__Stored data__
Content starts

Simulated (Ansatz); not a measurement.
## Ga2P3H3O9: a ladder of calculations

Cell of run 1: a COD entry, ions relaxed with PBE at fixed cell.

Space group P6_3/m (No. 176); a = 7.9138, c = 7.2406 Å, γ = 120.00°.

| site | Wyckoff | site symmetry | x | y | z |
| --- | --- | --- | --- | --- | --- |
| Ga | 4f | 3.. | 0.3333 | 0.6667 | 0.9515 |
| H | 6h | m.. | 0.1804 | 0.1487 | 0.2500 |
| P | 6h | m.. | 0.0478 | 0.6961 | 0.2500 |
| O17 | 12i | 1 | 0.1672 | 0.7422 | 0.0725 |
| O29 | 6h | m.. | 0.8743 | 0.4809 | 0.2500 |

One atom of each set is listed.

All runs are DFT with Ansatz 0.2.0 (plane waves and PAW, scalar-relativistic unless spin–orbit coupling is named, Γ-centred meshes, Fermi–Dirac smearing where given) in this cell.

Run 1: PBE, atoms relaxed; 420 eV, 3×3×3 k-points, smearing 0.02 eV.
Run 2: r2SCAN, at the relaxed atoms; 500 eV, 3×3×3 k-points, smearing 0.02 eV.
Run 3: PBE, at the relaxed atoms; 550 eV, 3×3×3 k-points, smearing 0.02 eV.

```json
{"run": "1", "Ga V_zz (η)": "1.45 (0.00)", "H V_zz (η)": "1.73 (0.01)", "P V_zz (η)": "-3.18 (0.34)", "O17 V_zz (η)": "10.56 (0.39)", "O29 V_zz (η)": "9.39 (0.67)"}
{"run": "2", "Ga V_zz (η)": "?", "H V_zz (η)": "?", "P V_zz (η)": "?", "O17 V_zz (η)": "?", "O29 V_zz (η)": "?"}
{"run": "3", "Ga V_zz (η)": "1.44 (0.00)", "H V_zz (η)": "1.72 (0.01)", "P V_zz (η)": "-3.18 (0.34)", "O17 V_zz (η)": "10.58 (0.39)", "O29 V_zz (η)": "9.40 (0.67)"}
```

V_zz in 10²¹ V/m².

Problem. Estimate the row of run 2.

Content ends

__Brief__
Your response should hold the lines from the first line of the entries above through the line with "symmetry | x | y | z |", each retyped exactly, and nothing else.

__Solution__
Simulated (Ansatz); not a measurement.
## Ga2P3H3O9: a ladder of calculations

Cell of run 1: a COD entry, ions relaxed with PBE at fixed cell.

Space group P6_3/m (No. 176); a = 7.9138, c = 7.2406 Å, γ = 120.00°.

| site | Wyckoff | site symmetry | x | y | z |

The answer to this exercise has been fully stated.